* _PROVIDED MATERIAL_:
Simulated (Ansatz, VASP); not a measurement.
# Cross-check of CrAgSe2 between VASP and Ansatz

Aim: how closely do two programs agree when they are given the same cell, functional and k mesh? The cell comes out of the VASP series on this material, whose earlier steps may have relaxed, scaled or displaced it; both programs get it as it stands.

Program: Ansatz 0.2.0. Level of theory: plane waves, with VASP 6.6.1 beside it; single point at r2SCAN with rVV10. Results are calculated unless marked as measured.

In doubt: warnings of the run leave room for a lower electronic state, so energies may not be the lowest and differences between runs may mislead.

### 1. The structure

* _REQUIREMENT_:
What you need to do is retype all the entries exactly as written.

* _TASK ANSWER_:
Simulated (Ansatz, VASP); not a measurement.
# Cross-check of CrAgSe2 between VASP and Ansatz

Aim: how closely do two programs agree when they are given the same cell, functional and k mesh? The cell comes out of the VASP series on this material, whose earlier steps may have relaxed, scaled or displaced it; both programs get it as it stands.

Program: Ansatz 0.2.0. Level of theory: plane waves, with VASP 6.6.1 beside it; single point at r2SCAN with rVV10. Results are calculated unless marked as measured.

In doubt: warnings of the run leave room for a lower electronic state, so energies may not be the lowest and differences between runs may mislead.

### 1. The structure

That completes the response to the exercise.